--- REQUIRED ACTION ---
Even where a record seems odd, copy it exactly as it appears below.

--- EXCERPTED DATA ---
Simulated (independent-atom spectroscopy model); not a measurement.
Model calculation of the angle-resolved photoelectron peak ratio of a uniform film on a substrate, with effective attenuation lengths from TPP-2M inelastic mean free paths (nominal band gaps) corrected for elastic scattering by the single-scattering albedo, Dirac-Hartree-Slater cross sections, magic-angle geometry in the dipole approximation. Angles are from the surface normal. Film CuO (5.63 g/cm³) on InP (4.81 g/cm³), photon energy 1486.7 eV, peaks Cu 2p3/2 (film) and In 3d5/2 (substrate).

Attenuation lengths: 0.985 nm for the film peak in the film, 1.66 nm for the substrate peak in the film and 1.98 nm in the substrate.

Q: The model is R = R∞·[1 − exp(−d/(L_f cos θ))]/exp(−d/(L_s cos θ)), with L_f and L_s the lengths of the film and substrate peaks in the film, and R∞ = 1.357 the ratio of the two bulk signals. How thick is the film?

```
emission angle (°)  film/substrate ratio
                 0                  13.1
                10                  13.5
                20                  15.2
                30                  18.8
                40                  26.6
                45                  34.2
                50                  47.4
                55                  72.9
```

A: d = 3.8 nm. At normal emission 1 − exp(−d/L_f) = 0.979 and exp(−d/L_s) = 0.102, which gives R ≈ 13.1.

--- TASK RESULT ---
Simulated (independent-atom spectroscopy model); not a measurement.
Model calculation of the angle-resolved photoelectron peak ratio of a uniform film on a substrate, with effective attenuation lengths from TPP-2M inelastic mean free paths (nominal band gaps) corrected for elastic scattering by the single-scattering albedo, Dirac-Hartree-Slater cross sections, magic-angle geometry in the dipole approximation. Angles are from the surface normal. Film CuO (5.63 g/cm³) on InP (4.81 g/cm³), photon energy 1486.7 eV, peaks Cu 2p3/2 (film) and In 3d5/2 (substrate).

Attenuation lengths: 0.985 nm for the film peak in the film, 1.66 nm for the substrate peak in the film and 1.98 nm in the substrate.

Q: The model is R = R∞·[1 − exp(−d/(L_f cos θ))]/exp(−d/(L_s cos θ)), with L_f and L_s the lengths of the film and substrate peaks in the film, and R∞ = 1.357 the ratio of the two bulk signals. How thick is the film?

```
emission angle (°)  film/substrate ratio
                 0                  13.1
                10                  13.5
                20                  15.2
                30                  18.8
                40                  26.6
                45                  34.2
                50                  47.4
                55                  72.9
```

A: d = 3.8 nm. At normal emission 1 − exp(−d/L_f) = 0.979 and exp(−d/L_s) = 0.102, which gives R ≈ 13.1.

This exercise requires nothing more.